### REQUIREMENT
Every line of the data below is to be retyped exactly.

### EXCERPTED DATA
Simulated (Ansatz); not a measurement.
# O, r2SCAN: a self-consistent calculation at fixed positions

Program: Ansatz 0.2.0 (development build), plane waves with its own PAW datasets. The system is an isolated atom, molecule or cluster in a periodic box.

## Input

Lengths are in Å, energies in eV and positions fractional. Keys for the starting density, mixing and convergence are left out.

### PROBLEM SOLUTION
Simulated (Ansatz); not a measurement.
# O, r2SCAN: a self-consistent calculation at fixed positions

Program: Ansatz 0.2.0 (development build), plane waves with its own PAW datasets. The system is an isolated atom, molecule or cluster in a periodic box.

## Input

Lengths are in Å, energies in eV and positions fractional. Keys for the starting density, mixing and convergence are left out.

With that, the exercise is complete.